_Work item:_ Write out, word for word, the part of the listing below that opens with the line containing "A starting guess" and closes with the line containing "The cell was", keeping both of those lines and adding no others.

___ Data for review ___
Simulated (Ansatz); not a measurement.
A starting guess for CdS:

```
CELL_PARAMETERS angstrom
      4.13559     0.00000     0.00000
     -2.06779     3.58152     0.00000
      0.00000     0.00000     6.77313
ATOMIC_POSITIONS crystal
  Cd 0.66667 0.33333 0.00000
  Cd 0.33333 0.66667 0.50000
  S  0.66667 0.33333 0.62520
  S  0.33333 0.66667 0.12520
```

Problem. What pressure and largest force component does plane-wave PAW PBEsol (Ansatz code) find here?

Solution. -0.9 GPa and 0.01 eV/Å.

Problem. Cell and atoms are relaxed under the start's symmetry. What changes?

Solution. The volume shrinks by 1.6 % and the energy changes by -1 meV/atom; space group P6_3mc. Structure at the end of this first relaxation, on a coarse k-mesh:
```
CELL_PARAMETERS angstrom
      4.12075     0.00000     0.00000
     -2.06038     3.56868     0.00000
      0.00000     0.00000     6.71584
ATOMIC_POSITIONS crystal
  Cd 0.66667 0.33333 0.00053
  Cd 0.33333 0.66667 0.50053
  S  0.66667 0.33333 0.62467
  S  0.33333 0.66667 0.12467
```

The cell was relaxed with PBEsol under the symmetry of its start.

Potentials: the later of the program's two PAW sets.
___

_Exercise output:_
A starting guess for CdS:

```
CELL_PARAMETERS angstrom
      4.13559     0.00000     0.00000
     -2.06779     3.58152     0.00000
      0.00000     0.00000     6.77313
ATOMIC_POSITIONS crystal
  Cd 0.66667 0.33333 0.00000
  Cd 0.33333 0.66667 0.50000
  S  0.66667 0.33333 0.62520
  S  0.33333 0.66667 0.12520
```

Problem. What pressure and largest force component does plane-wave PAW PBEsol (Ansatz code) find here?

Solution. -0.9 GPa and 0.01 eV/Å.

Problem. Cell and atoms are relaxed under the start's symmetry. What changes?

Solution. The volume shrinks by 1.6 % and the energy changes by -1 meV/atom; space group P6_3mc. Structure at the end of this first relaxation, on a coarse k-mesh:
```
CELL_PARAMETERS angstrom
      4.12075     0.00000     0.00000
     -2.06038     3.56868     0.00000
      0.00000     0.00000     6.71584
ATOMIC_POSITIONS crystal
  Cd 0.66667 0.33333 0.00053
  Cd 0.33333 0.66667 0.50053
  S  0.66667 0.33333 0.62467
  S  0.33333 0.66667 0.12467
```

The cell was relaxed with PBEsol under the symmetry of its start.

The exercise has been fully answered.